:: Required action ::
Nothing but the data itself, reproduced exactly, is the expected answer.

:: Supplied material ::
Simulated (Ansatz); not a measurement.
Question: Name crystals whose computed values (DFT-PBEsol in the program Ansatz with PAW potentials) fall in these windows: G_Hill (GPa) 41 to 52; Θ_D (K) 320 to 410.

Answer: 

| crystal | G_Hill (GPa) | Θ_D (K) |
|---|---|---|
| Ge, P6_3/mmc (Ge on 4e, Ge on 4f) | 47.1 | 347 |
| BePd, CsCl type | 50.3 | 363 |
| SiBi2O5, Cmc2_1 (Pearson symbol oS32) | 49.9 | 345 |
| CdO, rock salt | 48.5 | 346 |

:: Worked solution ::
Simulated (Ansatz); not a measurement.
Question: Name crystals whose computed values (DFT-PBEsol in the program Ansatz with PAW potentials) fall in these windows: G_Hill (GPa) 41 to 52; Θ_D (K) 320 to 410.

Answer: 

| crystal | G_Hill (GPa) | Θ_D (K) |
|---|---|---|
| Ge, P6_3/mmc (Ge on 4e, Ge on 4f) | 47.1 | 347 |
| BePd, CsCl type | 50.3 | 363 |
| SiBi2O5, Cmc2_1 (Pearson symbol oS32) | 49.9 | 345 |
| CdO, rock salt | 48.5 | 346 |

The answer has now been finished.